*ACTIVITY*
Below are records; quote them exactly from the first line through the line that contains "### Step 1. The system as given".

——

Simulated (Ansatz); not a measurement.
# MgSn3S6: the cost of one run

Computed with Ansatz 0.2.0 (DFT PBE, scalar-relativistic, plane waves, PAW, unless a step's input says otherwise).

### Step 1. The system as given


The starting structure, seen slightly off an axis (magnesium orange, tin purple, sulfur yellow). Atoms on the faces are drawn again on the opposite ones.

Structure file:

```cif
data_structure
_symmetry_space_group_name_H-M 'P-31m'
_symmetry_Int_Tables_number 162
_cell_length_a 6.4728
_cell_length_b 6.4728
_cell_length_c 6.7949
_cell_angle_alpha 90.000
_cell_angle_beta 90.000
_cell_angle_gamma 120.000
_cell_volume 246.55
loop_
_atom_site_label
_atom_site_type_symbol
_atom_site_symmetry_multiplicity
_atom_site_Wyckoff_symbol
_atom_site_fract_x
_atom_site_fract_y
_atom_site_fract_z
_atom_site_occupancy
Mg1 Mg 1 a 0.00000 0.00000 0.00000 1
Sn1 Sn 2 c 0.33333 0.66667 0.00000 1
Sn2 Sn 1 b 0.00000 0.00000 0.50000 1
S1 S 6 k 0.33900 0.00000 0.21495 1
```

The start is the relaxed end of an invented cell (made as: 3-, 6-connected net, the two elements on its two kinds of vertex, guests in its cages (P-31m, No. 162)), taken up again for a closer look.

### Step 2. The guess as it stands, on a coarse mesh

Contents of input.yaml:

——

*YOUR SOLUTION*
Simulated (Ansatz); not a measurement.
# MgSn3S6: the cost of one run

Computed with Ansatz 0.2.0 (DFT PBE, scalar-relativistic, plane waves, PAW, unless a step's input says otherwise).

### Step 1. The system as given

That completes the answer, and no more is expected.